Start of Block

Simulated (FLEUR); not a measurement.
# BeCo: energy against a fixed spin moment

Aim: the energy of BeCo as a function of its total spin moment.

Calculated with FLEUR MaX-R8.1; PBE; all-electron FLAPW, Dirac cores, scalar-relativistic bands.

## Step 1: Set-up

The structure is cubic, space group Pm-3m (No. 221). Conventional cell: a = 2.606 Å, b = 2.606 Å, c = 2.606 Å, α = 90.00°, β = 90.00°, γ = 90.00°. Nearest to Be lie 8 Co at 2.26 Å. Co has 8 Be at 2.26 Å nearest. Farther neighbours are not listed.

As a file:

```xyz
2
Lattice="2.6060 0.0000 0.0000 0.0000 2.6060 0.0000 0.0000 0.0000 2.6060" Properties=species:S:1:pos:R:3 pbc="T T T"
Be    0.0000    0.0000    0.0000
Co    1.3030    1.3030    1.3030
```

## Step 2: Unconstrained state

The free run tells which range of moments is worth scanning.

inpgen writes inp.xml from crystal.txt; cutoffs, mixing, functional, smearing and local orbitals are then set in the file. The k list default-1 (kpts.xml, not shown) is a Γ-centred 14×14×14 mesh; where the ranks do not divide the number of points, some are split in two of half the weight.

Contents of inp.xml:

End of Block

__ACTION ITEM__
Down to the final line, write out all of the material exactly.

__REPLY__
Simulated (FLEUR); not a measurement.
# BeCo: energy against a fixed spin moment

Aim: the energy of BeCo as a function of its total spin moment.

Calculated with FLEUR MaX-R8.1; PBE; all-electron FLAPW, Dirac cores, scalar-relativistic bands.

## Step 1: Set-up

The structure is cubic, space group Pm-3m (No. 221). Conventional cell: a = 2.606 Å, b = 2.606 Å, c = 2.606 Å, α = 90.00°, β = 90.00°, γ = 90.00°. Nearest to Be lie 8 Co at 2.26 Å. Co has 8 Be at 2.26 Å nearest. Farther neighbours are not listed.

As a file:

```xyz
2
Lattice="2.6060 0.0000 0.0000 0.0000 2.6060 0.0000 0.0000 0.0000 2.6060" Properties=species:S:1:pos:R:3 pbc="T T T"
Be    0.0000    0.0000    0.0000
Co    1.3030    1.3030    1.3030
```

## Step 2: Unconstrained state

The free run tells which range of moments is worth scanning.

inpgen writes inp.xml from crystal.txt; cutoffs, mixing, functional, smearing and local orbitals are then set in the file. The k list default-1 (kpts.xml, not shown) is a Γ-centred 14×14×14 mesh; where the ranks do not divide the number of points, some are split in two of half the weight.

Contents of inp.xml:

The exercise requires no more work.